● DATA SHOWN:
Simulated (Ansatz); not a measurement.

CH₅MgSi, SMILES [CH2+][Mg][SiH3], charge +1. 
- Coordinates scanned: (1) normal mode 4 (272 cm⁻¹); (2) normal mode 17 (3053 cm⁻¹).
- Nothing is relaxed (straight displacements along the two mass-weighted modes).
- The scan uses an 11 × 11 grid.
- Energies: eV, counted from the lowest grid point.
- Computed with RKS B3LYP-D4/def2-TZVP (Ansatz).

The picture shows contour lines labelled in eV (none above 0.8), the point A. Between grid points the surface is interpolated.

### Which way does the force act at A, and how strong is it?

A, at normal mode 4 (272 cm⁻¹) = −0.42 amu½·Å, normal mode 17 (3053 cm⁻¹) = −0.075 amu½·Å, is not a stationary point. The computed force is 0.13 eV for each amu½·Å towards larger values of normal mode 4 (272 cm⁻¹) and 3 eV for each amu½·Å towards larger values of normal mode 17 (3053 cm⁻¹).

● BRIEF: Precisely reproduce the lines of the entries, beginning at the first and ending at the one containing "### Which way". Add nothing.

● ANSWER AREA:
Simulated (Ansatz); not a measurement.

CH₅MgSi, SMILES [CH2+][Mg][SiH3], charge +1. 
- Coordinates scanned: (1) normal mode 4 (272 cm⁻¹); (2) normal mode 17 (3053 cm⁻¹).
- Nothing is relaxed (straight displacements along the two mass-weighted modes).
- The scan uses an 11 × 11 grid.
- Energies: eV, counted from the lowest grid point.
- Computed with RKS B3LYP-D4/def2-TZVP (Ansatz).

The picture shows contour lines labelled in eV (none above 0.8), the point A. Between grid points the surface is interpolated.

### Which way does the force act at A, and how strong is it?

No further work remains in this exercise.